● **Work instruction**: Set down, character for character, everything in the records below from the line holding "CBrF3 | PBE0/def2-SVP |" down to the line holding "be the lowest.", and no other line.

═════ Data for analysis ═════

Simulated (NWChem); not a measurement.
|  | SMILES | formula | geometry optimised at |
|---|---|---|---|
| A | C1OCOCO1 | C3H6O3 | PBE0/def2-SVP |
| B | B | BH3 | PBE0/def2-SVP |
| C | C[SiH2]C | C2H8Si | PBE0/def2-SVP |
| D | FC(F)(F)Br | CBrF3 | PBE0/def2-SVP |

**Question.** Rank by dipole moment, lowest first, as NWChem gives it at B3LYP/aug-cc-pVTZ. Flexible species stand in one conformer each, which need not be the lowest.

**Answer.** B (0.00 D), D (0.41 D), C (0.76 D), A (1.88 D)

═════

● **Response box**:
| D | FC(F)(F)Br | CBrF3 | PBE0/def2-SVP |

**Question.** Rank by dipole moment, lowest first, as NWChem gives it at B3LYP/aug-cc-pVTZ. Flexible species stand in one conformer each, which need not be the lowest.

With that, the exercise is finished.